» Provided information:
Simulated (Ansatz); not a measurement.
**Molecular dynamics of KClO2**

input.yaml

» Exercise: Having read the entries above, restate them all word for word.

» Result:
Simulated (Ansatz); not a measurement.
**Molecular dynamics of KClO2**

input.yaml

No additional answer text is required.